* **Activity**: Please set down each line of the material exactly.

* **Supplied material**:
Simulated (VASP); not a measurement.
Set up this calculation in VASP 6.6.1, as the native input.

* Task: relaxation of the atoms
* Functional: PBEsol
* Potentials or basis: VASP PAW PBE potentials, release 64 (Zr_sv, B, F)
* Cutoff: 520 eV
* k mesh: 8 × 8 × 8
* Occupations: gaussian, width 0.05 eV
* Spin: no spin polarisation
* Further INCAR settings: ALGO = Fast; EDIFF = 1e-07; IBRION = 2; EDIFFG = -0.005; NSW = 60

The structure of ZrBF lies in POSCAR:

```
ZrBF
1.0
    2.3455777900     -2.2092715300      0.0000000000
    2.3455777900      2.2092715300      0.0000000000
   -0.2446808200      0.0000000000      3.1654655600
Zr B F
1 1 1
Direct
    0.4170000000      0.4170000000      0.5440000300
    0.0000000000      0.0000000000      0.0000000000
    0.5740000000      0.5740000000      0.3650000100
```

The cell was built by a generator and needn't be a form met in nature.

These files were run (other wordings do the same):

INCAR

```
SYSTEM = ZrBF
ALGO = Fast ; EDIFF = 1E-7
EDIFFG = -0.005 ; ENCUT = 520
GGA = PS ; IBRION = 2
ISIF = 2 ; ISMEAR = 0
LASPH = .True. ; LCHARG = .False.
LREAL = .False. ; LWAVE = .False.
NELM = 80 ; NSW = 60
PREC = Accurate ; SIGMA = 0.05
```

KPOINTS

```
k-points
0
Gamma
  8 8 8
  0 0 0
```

* **Your solution**:
Simulated (VASP); not a measurement.
Set up this calculation in VASP 6.6.1, as the native input.

* Task: relaxation of the atoms
* Functional: PBEsol
* Potentials or basis: VASP PAW PBE potentials, release 64 (Zr_sv, B, F)
* Cutoff: 520 eV
* k mesh: 8 × 8 × 8
* Occupations: gaussian, width 0.05 eV
* Spin: no spin polarisation
* Further INCAR settings: ALGO = Fast; EDIFF = 1e-07; IBRION = 2; EDIFFG = -0.005; NSW = 60

The structure of ZrBF lies in POSCAR:

```
ZrBF
1.0
    2.3455777900     -2.2092715300      0.0000000000
    2.3455777900      2.2092715300      0.0000000000
   -0.2446808200      0.0000000000      3.1654655600
Zr B F
1 1 1
Direct
    0.4170000000      0.4170000000      0.5440000300
    0.0000000000      0.0000000000      0.0000000000
    0.5740000000      0.5740000000      0.3650000100
```

The cell was built by a generator and needn't be a form met in nature.

These files were run (other wordings do the same):

INCAR

```
SYSTEM = ZrBF
ALGO = Fast ; EDIFF = 1E-7
EDIFFG = -0.005 ; ENCUT = 520
GGA = PS ; IBRION = 2
ISIF = 2 ; ISMEAR = 0
LASPH = .True. ; LCHARG = .False.
LREAL = .False. ; LWAVE = .False.
NELM = 80 ; NSW = 60
PREC = Accurate ; SIGMA = 0.05
```

KPOINTS

```
k-points
0
Gamma
  8 8 8
  0 0 0
```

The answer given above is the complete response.